*** Material supplied ***
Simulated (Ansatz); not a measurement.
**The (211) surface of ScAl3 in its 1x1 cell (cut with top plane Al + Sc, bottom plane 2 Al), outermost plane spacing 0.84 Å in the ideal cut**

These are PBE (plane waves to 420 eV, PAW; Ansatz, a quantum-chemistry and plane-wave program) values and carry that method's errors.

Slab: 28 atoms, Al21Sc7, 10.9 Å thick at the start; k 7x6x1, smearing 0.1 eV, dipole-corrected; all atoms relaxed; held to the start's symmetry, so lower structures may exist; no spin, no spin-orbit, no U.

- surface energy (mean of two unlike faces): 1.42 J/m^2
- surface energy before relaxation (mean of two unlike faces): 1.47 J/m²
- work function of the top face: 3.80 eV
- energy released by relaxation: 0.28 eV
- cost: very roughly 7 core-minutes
*** End of Material supplied ***

Return the material in full, exactly as shown.

» **Written response**:
Simulated (Ansatz); not a measurement.
**The (211) surface of ScAl3 in its 1x1 cell (cut with top plane Al + Sc, bottom plane 2 Al), outermost plane spacing 0.84 Å in the ideal cut**

These are PBE (plane waves to 420 eV, PAW; Ansatz, a quantum-chemistry and plane-wave program) values and carry that method's errors.

Slab: 28 atoms, Al21Sc7, 10.9 Å thick at the start; k 7x6x1, smearing 0.1 eV, dipole-corrected; all atoms relaxed; held to the start's symmetry, so lower structures may exist; no spin, no spin-orbit, no U.

- surface energy (mean of two unlike faces): 1.42 J/m^2
- surface energy before relaxation (mean of two unlike faces): 1.47 J/m²
- work function of the top face: 3.80 eV
- energy released by relaxation: 0.28 eV
- cost: very roughly 7 core-minutes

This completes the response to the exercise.